## Work instruction
Repeat word for word every line of the data below, from the first through the line containing "Changed here: basis", and stop there.

**** Given data ****
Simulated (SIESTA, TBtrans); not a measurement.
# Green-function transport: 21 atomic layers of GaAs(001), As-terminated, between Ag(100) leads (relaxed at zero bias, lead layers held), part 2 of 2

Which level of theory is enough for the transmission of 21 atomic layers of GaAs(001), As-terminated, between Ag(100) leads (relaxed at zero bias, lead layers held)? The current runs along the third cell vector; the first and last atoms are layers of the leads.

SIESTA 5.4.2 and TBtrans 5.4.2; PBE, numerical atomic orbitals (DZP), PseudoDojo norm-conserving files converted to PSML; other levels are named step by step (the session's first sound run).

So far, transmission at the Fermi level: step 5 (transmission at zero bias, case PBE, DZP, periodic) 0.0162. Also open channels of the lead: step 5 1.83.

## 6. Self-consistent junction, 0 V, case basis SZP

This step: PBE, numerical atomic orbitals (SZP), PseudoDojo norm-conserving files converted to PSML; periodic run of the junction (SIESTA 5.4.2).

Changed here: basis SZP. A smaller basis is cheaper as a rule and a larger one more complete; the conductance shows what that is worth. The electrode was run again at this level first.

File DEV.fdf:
****

## Reply
Simulated (SIESTA, TBtrans); not a measurement.
# Green-function transport: 21 atomic layers of GaAs(001), As-terminated, between Ag(100) leads (relaxed at zero bias, lead layers held), part 2 of 2

Which level of theory is enough for the transmission of 21 atomic layers of GaAs(001), As-terminated, between Ag(100) leads (relaxed at zero bias, lead layers held)? The current runs along the third cell vector; the first and last atoms are layers of the leads.

SIESTA 5.4.2 and TBtrans 5.4.2; PBE, numerical atomic orbitals (DZP), PseudoDojo norm-conserving files converted to PSML; other levels are named step by step (the session's first sound run).

So far, transmission at the Fermi level: step 5 (transmission at zero bias, case PBE, DZP, periodic) 0.0162. Also open channels of the lead: step 5 1.83.

## 6. Self-consistent junction, 0 V, case basis SZP

This step: PBE, numerical atomic orbitals (SZP), PseudoDojo norm-conserving files converted to PSML; periodic run of the junction (SIESTA 5.4.2).

Changed here: basis SZP. A smaller basis is cheaper as a rule and a larger one more complete; the conductance shows what that is worth. The electrode was run again at this level first.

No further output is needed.